[RAW DATA Boundary: Start]

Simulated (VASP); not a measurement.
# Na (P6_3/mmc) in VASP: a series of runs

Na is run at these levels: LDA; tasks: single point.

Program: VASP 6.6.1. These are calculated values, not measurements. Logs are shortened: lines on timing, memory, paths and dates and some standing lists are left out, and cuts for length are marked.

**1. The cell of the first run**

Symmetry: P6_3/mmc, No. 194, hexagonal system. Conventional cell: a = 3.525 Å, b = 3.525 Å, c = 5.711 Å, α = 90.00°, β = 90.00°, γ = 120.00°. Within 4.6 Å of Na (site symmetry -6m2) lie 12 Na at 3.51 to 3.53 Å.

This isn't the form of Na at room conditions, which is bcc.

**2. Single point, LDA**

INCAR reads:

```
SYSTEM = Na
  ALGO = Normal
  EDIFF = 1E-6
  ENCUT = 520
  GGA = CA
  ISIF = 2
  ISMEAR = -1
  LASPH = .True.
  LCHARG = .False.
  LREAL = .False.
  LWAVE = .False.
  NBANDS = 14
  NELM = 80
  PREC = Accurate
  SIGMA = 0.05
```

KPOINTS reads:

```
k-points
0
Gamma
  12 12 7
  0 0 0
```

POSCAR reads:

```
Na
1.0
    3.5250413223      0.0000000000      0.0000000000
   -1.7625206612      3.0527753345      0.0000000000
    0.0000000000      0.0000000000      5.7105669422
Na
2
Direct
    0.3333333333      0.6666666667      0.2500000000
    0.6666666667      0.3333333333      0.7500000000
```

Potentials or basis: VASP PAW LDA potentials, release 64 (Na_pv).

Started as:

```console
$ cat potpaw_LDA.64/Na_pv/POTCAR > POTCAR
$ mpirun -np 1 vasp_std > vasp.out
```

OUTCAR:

[RAW DATA Boundary: End]

WORK REQUEST = The range runs from the line above containing "# Na (P6_3/mmc) in VASP: a series of runs" to the line containing "the first run**", inclusive. Restate those lines word for word and no others.

ANSWER SECTION =
# Na (P6_3/mmc) in VASP: a series of runs

Na is run at these levels: LDA; tasks: single point.

Program: VASP 6.6.1. These are calculated values, not measurements. Logs are shortened: lines on timing, memory, paths and dates and some standing lists are left out, and cuts for length are marked.

**1. The cell of the first run**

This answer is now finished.